Source data:
......

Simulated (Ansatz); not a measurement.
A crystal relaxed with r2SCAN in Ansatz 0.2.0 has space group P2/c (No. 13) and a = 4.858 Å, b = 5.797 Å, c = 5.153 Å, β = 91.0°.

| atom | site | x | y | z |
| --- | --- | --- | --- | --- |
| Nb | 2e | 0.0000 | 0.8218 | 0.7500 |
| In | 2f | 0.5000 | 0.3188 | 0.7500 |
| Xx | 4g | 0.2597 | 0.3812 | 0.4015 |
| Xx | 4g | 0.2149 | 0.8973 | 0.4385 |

......

Work request:
Please transcribe the records in full, keeping every word as it is.

Result:
Simulated (Ansatz); not a measurement.
A crystal relaxed with r2SCAN in Ansatz 0.2.0 has space group P2/c (No. 13) and a = 4.858 Å, b = 5.797 Å, c = 5.153 Å, β = 91.0°.

| atom | site | x | y | z |
| --- | --- | --- | --- | --- |
| Nb | 2e | 0.0000 | 0.8218 | 0.7500 |
| In | 2f | 0.5000 | 0.3188 | 0.7500 |
| Xx | 4g | 0.2597 | 0.3812 | 0.4015 |
| Xx | 4g | 0.2149 | 0.8973 | 0.4385 |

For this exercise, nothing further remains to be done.